- Task item -
Please keep to the lines below from the one with "# The C K edge" through the one with "Methyl isocyanate (C₂H₃NO)", and restate them word for word, ends included.

[[ Data for review open ]]

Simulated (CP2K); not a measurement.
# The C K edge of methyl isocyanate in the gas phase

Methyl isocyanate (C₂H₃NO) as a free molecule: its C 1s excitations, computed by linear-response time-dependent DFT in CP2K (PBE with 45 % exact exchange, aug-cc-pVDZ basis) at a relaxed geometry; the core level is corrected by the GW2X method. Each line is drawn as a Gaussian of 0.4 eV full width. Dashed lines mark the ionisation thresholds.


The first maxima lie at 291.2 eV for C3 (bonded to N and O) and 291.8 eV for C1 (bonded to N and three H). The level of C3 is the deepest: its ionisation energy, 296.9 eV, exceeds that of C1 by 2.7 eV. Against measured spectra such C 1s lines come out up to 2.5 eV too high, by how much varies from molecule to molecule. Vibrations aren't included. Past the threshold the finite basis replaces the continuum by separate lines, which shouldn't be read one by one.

[[ Data for review closed ]]

- Exercise result -
# The C K edge of methyl isocyanate in the gas phase

Methyl isocyanate (C₂H₃NO) as a free molecule: its C 1s excitations, computed by linear-response time-dependent DFT in CP2K (PBE with 45 % exact exchange, aug-cc-pVDZ basis) at a relaxed geometry; the core level is corrected by the GW2X method. Each line is drawn as a Gaussian of 0.4 eV full width. Dashed lines mark the ionisation thresholds.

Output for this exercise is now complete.